Data for review Block Start
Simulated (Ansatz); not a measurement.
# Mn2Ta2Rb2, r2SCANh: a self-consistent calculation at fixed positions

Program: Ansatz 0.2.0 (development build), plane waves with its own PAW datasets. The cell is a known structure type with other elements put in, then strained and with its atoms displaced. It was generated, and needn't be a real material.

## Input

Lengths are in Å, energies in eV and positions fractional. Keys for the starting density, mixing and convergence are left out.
Data for review Block End

* _Action item_: Copy each entry exactly, with nothing added or dropped.

* _Problem solution_:
Simulated (Ansatz); not a measurement.
# Mn2Ta2Rb2, r2SCANh: a self-consistent calculation at fixed positions

Program: Ansatz 0.2.0 (development build), plane waves with its own PAW datasets. The cell is a known structure type with other elements put in, then strained and with its atoms displaced. It was generated, and needn't be a real material.

## Input

Lengths are in Å, energies in eV and positions fractional. Keys for the starting density, mixing and convergence are left out.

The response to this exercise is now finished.